========

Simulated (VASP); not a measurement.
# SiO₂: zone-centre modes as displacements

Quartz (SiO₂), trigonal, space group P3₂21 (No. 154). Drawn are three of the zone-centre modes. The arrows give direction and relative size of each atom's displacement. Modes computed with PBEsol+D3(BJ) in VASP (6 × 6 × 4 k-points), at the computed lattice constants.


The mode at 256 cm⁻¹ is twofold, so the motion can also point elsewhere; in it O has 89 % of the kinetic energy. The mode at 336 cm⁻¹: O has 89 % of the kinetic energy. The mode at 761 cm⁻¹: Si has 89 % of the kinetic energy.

========

● **Exercise**
Please output the exact lines of the records above, beginning with the first and stopping after the line that holds "Quartz (SiO₂), trigonal, space", and nothing else.

● **Task result**
Simulated (VASP); not a measurement.
# SiO₂: zone-centre modes as displacements

Quartz (SiO₂), trigonal, space group P3₂21 (No. 154). Drawn are three of the zone-centre modes. The arrows give direction and relative size of each atom's displacement. Modes computed with PBEsol+D3(BJ) in VASP (6 × 6 × 4 k-points), at the computed lattice constants.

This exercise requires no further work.